Every line from the top of the material through the line holding "Origin of the" should be copied exactly, and only those lines.

══════════

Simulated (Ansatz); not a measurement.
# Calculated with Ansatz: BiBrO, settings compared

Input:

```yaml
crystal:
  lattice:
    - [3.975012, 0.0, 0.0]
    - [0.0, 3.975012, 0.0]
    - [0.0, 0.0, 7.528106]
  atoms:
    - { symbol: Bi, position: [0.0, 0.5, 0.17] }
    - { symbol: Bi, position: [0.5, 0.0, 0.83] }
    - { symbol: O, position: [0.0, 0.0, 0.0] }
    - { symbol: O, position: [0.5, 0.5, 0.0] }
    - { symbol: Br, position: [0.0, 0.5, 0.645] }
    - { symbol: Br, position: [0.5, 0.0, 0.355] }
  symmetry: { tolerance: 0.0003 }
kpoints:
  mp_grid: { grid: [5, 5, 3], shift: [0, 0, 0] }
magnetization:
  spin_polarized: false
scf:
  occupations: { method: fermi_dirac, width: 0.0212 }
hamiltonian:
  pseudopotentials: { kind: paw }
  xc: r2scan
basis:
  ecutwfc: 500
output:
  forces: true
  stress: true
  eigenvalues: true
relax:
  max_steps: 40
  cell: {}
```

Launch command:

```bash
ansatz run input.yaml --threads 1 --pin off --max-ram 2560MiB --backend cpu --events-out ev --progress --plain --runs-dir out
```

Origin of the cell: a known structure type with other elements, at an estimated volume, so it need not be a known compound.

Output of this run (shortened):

══════════

EXERCISE OUTPUT:
Simulated (Ansatz); not a measurement.
# Calculated with Ansatz: BiBrO, settings compared

Input:

```yaml
crystal:
  lattice:
    - [3.975012, 0.0, 0.0]
    - [0.0, 3.975012, 0.0]
    - [0.0, 0.0, 7.528106]
  atoms:
    - { symbol: Bi, position: [0.0, 0.5, 0.17] }
    - { symbol: Bi, position: [0.5, 0.0, 0.83] }
    - { symbol: O, position: [0.0, 0.0, 0.0] }
    - { symbol: O, position: [0.5, 0.5, 0.0] }
    - { symbol: Br, position: [0.0, 0.5, 0.645] }
    - { symbol: Br, position: [0.5, 0.0, 0.355] }
  symmetry: { tolerance: 0.0003 }
kpoints:
  mp_grid: { grid: [5, 5, 3], shift: [0, 0, 0] }
magnetization:
  spin_polarized: false
scf:
  occupations: { method: fermi_dirac, width: 0.0212 }
hamiltonian:
  pseudopotentials: { kind: paw }
  xc: r2scan
basis:
  ecutwfc: 500
output:
  forces: true
  stress: true
  eigenvalues: true
relax:
  max_steps: 40
  cell: {}
```

Launch command:

```bash
ansatz run input.yaml --threads 1 --pin off --max-ram 2560MiB --backend cpu --events-out ev --progress --plain --runs-dir out
```

Origin of the cell: a known structure type with other elements, at an estimated volume, so it need not be a known compound.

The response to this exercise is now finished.